————

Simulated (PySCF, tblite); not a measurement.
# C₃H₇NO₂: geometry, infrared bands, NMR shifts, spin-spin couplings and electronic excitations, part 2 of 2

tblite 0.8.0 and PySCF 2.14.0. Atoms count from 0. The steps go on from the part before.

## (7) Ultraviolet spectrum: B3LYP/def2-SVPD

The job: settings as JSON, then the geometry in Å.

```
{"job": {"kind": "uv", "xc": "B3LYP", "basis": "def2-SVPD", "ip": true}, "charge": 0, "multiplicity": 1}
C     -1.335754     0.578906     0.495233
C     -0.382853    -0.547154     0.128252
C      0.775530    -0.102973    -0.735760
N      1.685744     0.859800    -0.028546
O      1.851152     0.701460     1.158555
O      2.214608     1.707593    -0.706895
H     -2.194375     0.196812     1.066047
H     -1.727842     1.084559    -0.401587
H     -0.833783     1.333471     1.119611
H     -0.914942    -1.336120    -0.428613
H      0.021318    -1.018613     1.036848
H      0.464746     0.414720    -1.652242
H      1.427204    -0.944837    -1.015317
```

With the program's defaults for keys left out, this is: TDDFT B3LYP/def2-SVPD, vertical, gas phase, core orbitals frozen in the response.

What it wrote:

————

### ASSIGNED TASK
What do the lines of the material read, from the first through the line with "With the program's"? Transcribe them exactly and stop there.

### RESULT
Simulated (PySCF, tblite); not a measurement.
# C₃H₇NO₂: geometry, infrared bands, NMR shifts, spin-spin couplings and electronic excitations, part 2 of 2

tblite 0.8.0 and PySCF 2.14.0. Atoms count from 0. The steps go on from the part before.

## (7) Ultraviolet spectrum: B3LYP/def2-SVPD

The job: settings as JSON, then the geometry in Å.

```
{"job": {"kind": "uv", "xc": "B3LYP", "basis": "def2-SVPD", "ip": true}, "charge": 0, "multiplicity": 1}
C     -1.335754     0.578906     0.495233
C     -0.382853    -0.547154     0.128252
C      0.775530    -0.102973    -0.735760
N      1.685744     0.859800    -0.028546
O      1.851152     0.701460     1.158555
O      2.214608     1.707593    -0.706895
H     -2.194375     0.196812     1.066047
H     -1.727842     1.084559    -0.401587
H     -0.833783     1.333471     1.119611
H     -0.914942    -1.336120    -0.428613
H      0.021318    -1.018613     1.036848
H      0.464746     0.414720    -1.652242
H      1.427204    -0.944837    -1.015317
```

With the program's defaults for keys left out, this is: TDDFT B3LYP/def2-SVPD, vertical, gas phase, core orbitals frozen in the response.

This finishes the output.